-*-

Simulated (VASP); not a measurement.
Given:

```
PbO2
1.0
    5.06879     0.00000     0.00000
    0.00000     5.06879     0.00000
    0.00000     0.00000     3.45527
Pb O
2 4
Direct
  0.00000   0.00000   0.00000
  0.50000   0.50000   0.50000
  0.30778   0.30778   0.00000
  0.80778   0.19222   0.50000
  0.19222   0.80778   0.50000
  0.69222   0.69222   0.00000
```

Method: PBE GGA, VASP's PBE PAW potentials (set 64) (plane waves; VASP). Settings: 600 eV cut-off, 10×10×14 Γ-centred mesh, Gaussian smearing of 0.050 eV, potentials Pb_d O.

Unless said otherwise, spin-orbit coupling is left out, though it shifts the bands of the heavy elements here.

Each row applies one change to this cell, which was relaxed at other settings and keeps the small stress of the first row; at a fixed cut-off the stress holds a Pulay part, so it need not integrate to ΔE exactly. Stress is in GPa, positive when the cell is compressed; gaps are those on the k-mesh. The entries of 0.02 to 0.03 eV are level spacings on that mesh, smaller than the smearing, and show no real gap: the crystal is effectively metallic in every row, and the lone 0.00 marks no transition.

-*-

*Requirement*
Begin with the line that has "Method: PBE GGA, VASP's" in the listing above and end after the line that has "Unless said otherwise, spin-orbit"; output those lines exactly.

*Answer box*
Method: PBE GGA, VASP's PBE PAW potentials (set 64) (plane waves; VASP). Settings: 600 eV cut-off, 10×10×14 Γ-centred mesh, Gaussian smearing of 0.050 eV, potentials Pb_d O.

Unless said otherwise, spin-orbit coupling is left out, though it shifts the bands of the heavy elements here.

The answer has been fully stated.